## Work request
When the line with "Level of theory: DFT" appears below, start repeating lines exactly, and keep going through the line with "The last run"; add nothing outside that span.

[Opening Extracted information section]

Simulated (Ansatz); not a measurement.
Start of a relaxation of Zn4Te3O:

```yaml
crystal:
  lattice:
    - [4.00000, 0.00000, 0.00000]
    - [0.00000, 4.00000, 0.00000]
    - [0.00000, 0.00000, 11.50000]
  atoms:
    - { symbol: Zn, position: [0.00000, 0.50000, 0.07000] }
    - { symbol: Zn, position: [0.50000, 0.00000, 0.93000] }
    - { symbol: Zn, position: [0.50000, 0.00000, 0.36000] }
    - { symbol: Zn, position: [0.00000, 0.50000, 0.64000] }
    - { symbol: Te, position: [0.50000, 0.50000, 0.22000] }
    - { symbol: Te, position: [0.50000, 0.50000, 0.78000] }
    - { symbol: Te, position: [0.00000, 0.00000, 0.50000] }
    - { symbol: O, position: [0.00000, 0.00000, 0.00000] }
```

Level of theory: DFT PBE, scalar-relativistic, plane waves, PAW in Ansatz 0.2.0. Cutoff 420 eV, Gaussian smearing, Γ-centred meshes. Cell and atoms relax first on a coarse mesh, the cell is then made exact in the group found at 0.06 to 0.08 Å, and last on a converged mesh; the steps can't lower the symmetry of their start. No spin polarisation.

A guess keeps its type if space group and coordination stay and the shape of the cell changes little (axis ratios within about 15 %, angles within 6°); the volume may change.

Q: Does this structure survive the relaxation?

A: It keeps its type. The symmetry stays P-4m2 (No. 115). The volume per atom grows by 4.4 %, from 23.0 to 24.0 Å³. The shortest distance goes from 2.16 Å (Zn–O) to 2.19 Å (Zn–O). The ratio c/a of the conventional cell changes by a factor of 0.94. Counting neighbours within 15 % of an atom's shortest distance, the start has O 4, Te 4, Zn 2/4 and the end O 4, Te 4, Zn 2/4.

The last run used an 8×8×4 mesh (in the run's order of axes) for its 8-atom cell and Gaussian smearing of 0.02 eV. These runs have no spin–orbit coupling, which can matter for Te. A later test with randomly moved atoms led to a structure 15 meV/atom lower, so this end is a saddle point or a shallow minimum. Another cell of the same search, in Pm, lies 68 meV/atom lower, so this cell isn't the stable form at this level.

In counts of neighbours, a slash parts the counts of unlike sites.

[Closing Extracted information section]

## Exercise output
Level of theory: DFT PBE, scalar-relativistic, plane waves, PAW in Ansatz 0.2.0. Cutoff 420 eV, Gaussian smearing, Γ-centred meshes. Cell and atoms relax first on a coarse mesh, the cell is then made exact in the group found at 0.06 to 0.08 Å, and last on a converged mesh; the steps can't lower the symmetry of their start. No spin polarisation.

A guess keeps its type if space group and coordination stay and the shape of the cell changes little (axis ratios within about 15 %, angles within 6°); the volume may change.

Q: Does this structure survive the relaxation?

A: It keeps its type. The symmetry stays P-4m2 (No. 115). The volume per atom grows by 4.4 %, from 23.0 to 24.0 Å³. The shortest distance goes from 2.16 Å (Zn–O) to 2.19 Å (Zn–O). The ratio c/a of the conventional cell changes by a factor of 0.94. Counting neighbours within 15 % of an atom's shortest distance, the start has O 4, Te 4, Zn 2/4 and the end O 4, Te 4, Zn 2/4.

The last run used an 8×8×4 mesh (in the run's order of axes) for its 8-atom cell and Gaussian smearing of 0.02 eV. These runs have no spin–orbit coupling, which can matter for Te. A later test with randomly moved atoms led to a structure 15 meV/atom lower, so this end is a saddle point or a shallow minimum. Another cell of the same search, in Pm, lies 68 meV/atom lower, so this cell isn't the stable form at this level.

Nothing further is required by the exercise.